Work instruction: Write out the data below exactly, beginning with the first line and ending once the line that has "How does the" is written.

──────── Provided information ────────
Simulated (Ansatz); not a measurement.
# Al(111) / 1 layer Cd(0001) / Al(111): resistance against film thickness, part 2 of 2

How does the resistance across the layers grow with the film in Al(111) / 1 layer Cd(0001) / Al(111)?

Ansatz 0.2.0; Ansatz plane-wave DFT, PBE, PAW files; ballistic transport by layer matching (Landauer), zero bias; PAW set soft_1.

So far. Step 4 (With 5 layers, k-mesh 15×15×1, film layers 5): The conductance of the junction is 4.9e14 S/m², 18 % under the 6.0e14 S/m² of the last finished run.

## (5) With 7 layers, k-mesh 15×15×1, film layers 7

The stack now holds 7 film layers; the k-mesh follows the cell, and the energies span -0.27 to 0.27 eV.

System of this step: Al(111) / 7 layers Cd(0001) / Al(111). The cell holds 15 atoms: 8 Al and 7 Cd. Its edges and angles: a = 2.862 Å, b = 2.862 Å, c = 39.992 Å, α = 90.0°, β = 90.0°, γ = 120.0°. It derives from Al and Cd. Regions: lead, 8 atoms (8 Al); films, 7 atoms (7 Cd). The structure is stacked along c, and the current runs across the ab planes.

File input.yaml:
────────

Written reply:
Simulated (Ansatz); not a measurement.
# Al(111) / 1 layer Cd(0001) / Al(111): resistance against film thickness, part 2 of 2

How does the resistance across the layers grow with the film in Al(111) / 1 layer Cd(0001) / Al(111)?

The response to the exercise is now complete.